[Start of Attachment]

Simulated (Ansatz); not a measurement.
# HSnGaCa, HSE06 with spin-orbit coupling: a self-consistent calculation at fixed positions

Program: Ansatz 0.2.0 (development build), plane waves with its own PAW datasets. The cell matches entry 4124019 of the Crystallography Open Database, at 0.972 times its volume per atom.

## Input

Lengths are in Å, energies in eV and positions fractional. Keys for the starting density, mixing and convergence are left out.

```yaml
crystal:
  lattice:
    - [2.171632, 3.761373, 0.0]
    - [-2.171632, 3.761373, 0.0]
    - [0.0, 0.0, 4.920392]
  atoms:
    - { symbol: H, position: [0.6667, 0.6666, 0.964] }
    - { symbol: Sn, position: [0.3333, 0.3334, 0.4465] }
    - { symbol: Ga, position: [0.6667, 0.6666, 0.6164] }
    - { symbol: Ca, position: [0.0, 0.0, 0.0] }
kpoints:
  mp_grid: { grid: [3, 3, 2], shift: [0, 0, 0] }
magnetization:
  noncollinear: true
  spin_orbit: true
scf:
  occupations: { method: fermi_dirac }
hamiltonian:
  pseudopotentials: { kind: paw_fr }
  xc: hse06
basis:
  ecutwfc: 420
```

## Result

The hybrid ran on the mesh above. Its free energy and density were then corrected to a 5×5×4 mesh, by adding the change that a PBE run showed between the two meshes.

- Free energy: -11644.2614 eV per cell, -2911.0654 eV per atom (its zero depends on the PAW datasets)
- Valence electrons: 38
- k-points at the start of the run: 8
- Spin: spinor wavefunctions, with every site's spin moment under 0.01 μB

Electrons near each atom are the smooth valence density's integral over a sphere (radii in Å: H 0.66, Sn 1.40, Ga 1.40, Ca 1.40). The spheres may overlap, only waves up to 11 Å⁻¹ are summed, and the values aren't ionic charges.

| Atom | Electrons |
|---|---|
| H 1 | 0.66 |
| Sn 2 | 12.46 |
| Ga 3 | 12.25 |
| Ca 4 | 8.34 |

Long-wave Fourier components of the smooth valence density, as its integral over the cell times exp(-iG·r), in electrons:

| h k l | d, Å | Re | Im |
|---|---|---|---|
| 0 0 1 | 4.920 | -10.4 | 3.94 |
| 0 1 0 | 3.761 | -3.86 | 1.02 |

[End of Attachment]

• **Exercise**
Restate, word for word, the listing above from its first line through the line that contains "The hybrid ran", keeping both of those lines.

• **Written answer**
Simulated (Ansatz); not a measurement.
# HSnGaCa, HSE06 with spin-orbit coupling: a self-consistent calculation at fixed positions

Program: Ansatz 0.2.0 (development build), plane waves with its own PAW datasets. The cell matches entry 4124019 of the Crystallography Open Database, at 0.972 times its volume per atom.

## Input

Lengths are in Å, energies in eV and positions fractional. Keys for the starting density, mixing and convergence are left out.

```yaml
crystal:
  lattice:
    - [2.171632, 3.761373, 0.0]
    - [-2.171632, 3.761373, 0.0]
    - [0.0, 0.0, 4.920392]
  atoms:
    - { symbol: H, position: [0.6667, 0.6666, 0.964] }
    - { symbol: Sn, position: [0.3333, 0.3334, 0.4465] }
    - { symbol: Ga, position: [0.6667, 0.6666, 0.6164] }
    - { symbol: Ca, position: [0.0, 0.0, 0.0] }
kpoints:
  mp_grid: { grid: [3, 3, 2], shift: [0, 0, 0] }
magnetization:
  noncollinear: true
  spin_orbit: true
scf:
  occupations: { method: fermi_dirac }
hamiltonian:
  pseudopotentials: { kind: paw_fr }
  xc: hse06
basis:
  ecutwfc: 420
```

## Result

The hybrid ran on the mesh above. Its free energy and density were then corrected to a 5×5×4 mesh, by adding the change that a PBE run showed between the two meshes.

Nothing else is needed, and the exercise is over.